- _WORK REQUEST_
The entries below must be repeated exactly. None may be skipped.

- _RECORDED INFORMATION_
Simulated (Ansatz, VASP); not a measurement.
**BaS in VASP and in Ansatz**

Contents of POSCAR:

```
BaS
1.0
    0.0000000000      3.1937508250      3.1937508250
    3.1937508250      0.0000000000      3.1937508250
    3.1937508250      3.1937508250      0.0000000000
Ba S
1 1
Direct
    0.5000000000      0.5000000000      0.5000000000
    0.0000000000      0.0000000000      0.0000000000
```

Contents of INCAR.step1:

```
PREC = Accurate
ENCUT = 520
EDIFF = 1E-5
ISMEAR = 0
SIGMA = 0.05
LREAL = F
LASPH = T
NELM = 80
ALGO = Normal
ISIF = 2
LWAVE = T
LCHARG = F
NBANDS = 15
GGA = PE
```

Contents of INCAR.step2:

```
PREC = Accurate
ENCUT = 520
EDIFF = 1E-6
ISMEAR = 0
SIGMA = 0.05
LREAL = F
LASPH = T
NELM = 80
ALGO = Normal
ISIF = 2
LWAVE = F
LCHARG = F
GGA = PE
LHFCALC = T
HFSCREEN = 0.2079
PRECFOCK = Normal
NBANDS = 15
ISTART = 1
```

- _PROBLEM SOLUTION_
Simulated (Ansatz, VASP); not a measurement.
**BaS in VASP and in Ansatz**

Contents of POSCAR:

```
BaS
1.0
    0.0000000000      3.1937508250      3.1937508250
    3.1937508250      0.0000000000      3.1937508250
    3.1937508250      3.1937508250      0.0000000000
Ba S
1 1
Direct
    0.5000000000      0.5000000000      0.5000000000
    0.0000000000      0.0000000000      0.0000000000
```

Contents of INCAR.step1:

```
PREC = Accurate
ENCUT = 520
EDIFF = 1E-5
ISMEAR = 0
SIGMA = 0.05
LREAL = F
LASPH = T
NELM = 80
ALGO = Normal
ISIF = 2
LWAVE = T
LCHARG = F
NBANDS = 15
GGA = PE
```

Contents of INCAR.step2:

```
PREC = Accurate
ENCUT = 520
EDIFF = 1E-6
ISMEAR = 0
SIGMA = 0.05
LREAL = F
LASPH = T
NELM = 80
ALGO = Normal
ISIF = 2
LWAVE = F
LCHARG = F
GGA = PE
LHFCALC = T
HFSCREEN = 0.2079
PRECFOCK = Normal
NBANDS = 15
ISTART = 1
```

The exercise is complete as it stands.